Given information |
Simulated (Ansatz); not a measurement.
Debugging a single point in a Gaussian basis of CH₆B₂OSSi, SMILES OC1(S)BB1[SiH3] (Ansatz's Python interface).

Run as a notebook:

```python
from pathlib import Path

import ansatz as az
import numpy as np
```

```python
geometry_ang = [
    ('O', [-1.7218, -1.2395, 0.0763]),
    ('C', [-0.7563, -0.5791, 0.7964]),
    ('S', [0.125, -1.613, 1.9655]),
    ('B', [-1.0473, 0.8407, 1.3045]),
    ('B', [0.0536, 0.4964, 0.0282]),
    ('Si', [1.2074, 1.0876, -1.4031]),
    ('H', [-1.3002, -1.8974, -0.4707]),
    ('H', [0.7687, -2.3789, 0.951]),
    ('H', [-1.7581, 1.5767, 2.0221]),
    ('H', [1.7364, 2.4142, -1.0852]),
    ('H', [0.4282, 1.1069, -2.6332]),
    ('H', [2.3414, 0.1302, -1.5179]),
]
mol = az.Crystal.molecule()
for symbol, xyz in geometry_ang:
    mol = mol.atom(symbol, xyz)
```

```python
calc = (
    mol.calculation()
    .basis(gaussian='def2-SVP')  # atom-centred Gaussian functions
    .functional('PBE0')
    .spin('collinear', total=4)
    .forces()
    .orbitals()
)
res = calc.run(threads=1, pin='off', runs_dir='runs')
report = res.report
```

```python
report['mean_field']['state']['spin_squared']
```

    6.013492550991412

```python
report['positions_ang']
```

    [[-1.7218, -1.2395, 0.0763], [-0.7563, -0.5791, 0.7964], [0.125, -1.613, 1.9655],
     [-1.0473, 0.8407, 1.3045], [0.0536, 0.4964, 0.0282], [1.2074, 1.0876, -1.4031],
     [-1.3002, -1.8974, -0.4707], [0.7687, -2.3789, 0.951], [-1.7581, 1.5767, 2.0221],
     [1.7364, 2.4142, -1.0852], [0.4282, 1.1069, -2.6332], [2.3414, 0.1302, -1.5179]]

Assignment | Reproduce verbatim the range of lines that opens the records and closes with the line containing "6.013492550991412". Omit everything after it.

Expected answer |
Simulated (Ansatz); not a measurement.
Debugging a single point in a Gaussian basis of CH₆B₂OSSi, SMILES OC1(S)BB1[SiH3] (Ansatz's Python interface).

Run as a notebook:

```python
from pathlib import Path

import ansatz as az
import numpy as np
```

```python
geometry_ang = [
    ('O', [-1.7218, -1.2395, 0.0763]),
    ('C', [-0.7563, -0.5791, 0.7964]),
    ('S', [0.125, -1.613, 1.9655]),
    ('B', [-1.0473, 0.8407, 1.3045]),
    ('B', [0.0536, 0.4964, 0.0282]),
    ('Si', [1.2074, 1.0876, -1.4031]),
    ('H', [-1.3002, -1.8974, -0.4707]),
    ('H', [0.7687, -2.3789, 0.951]),
    ('H', [-1.7581, 1.5767, 2.0221]),
    ('H', [1.7364, 2.4142, -1.0852]),
    ('H', [0.4282, 1.1069, -2.6332]),
    ('H', [2.3414, 0.1302, -1.5179]),
]
mol = az.Crystal.molecule()
for symbol, xyz in geometry_ang:
    mol = mol.atom(symbol, xyz)
```

```python
calc = (
    mol.calculation()
    .basis(gaussian='def2-SVP')  # atom-centred Gaussian functions
    .functional('PBE0')
    .spin('collinear', total=4)
    .forces()
    .orbitals()
)
res = calc.run(threads=1, pin='off', runs_dir='runs')
report = res.report
```

```python
report['mean_field']['state']['spin_squared']
```

    6.013492550991412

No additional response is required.